## Information
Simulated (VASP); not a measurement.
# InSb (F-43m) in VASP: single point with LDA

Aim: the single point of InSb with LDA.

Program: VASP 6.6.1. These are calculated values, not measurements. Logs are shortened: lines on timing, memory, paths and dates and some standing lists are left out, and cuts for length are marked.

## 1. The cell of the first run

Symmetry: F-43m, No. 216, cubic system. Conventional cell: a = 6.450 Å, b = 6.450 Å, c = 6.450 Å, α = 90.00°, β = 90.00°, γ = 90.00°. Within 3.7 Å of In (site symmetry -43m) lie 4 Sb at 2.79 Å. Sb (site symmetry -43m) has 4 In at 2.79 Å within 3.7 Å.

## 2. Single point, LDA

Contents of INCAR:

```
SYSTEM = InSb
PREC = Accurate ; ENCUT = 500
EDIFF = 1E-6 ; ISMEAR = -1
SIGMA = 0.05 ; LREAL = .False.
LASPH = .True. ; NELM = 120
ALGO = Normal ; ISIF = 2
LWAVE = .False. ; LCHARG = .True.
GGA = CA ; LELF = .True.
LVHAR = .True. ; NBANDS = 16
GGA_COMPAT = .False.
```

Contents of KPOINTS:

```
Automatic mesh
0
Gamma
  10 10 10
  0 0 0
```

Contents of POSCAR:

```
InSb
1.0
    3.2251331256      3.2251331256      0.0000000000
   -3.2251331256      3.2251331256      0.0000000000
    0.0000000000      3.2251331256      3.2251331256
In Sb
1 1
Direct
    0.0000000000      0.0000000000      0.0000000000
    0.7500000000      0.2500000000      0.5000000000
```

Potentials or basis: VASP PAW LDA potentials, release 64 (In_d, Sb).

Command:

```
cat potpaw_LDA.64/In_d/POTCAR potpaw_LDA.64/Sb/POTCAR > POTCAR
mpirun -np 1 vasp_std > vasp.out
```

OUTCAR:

## Work task
Only the lines from the beginning of the entries through the line bearing "## 1. The cell of the first run" should be returned, each exactly as written.

## Problem solution
Simulated (VASP); not a measurement.
# InSb (F-43m) in VASP: single point with LDA

Aim: the single point of InSb with LDA.

Program: VASP 6.6.1. These are calculated values, not measurements. Logs are shortened: lines on timing, memory, paths and dates and some standing lists are left out, and cuts for length are marked.

## 1. The cell of the first run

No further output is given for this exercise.